__MATERIAL SHOWN__.
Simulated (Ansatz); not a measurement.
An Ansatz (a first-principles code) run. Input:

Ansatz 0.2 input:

__WORK ORDER__. Lines from the start of the material above through the line containing "An Ansatz (a" are to be duplicated exactly, and only those.

__RESPONSE AREA__.
Simulated (Ansatz); not a measurement.
An Ansatz (a first-principles code) run. Input:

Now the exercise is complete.